Data to examine
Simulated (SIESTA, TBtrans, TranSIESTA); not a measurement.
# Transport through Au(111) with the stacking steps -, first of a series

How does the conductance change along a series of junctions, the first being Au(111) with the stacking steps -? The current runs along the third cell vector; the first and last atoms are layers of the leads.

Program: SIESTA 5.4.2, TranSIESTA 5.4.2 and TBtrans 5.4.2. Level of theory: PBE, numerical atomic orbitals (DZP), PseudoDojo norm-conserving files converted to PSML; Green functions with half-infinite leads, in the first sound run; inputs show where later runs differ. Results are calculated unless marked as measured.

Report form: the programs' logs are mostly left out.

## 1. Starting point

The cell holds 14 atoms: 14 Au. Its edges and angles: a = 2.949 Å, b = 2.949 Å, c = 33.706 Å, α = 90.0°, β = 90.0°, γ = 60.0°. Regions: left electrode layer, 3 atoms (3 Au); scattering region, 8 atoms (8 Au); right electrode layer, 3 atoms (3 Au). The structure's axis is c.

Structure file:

Work order
Only the lines above from the one with "Program: SIESTA 5.4.2, TranSIESTA" through the one with "The cell holds" should be duplicated, character for character.

Written solution
Program: SIESTA 5.4.2, TranSIESTA 5.4.2 and TBtrans 5.4.2. Level of theory: PBE, numerical atomic orbitals (DZP), PseudoDojo norm-conserving files converted to PSML; Green functions with half-infinite leads, in the first sound run; inputs show where later runs differ. Results are calculated unless marked as measured.

Report form: the programs' logs are mostly left out.

## 1. Starting point

The cell holds 14 atoms: 14 Au. Its edges and angles: a = 2.949 Å, b = 2.949 Å, c = 33.706 Å, α = 90.0°, β = 90.0°, γ = 60.0°. Regions: left electrode layer, 3 atoms (3 Au); scattering region, 8 atoms (8 Au); right electrode layer, 3 atoms (3 Au). The structure's axis is c.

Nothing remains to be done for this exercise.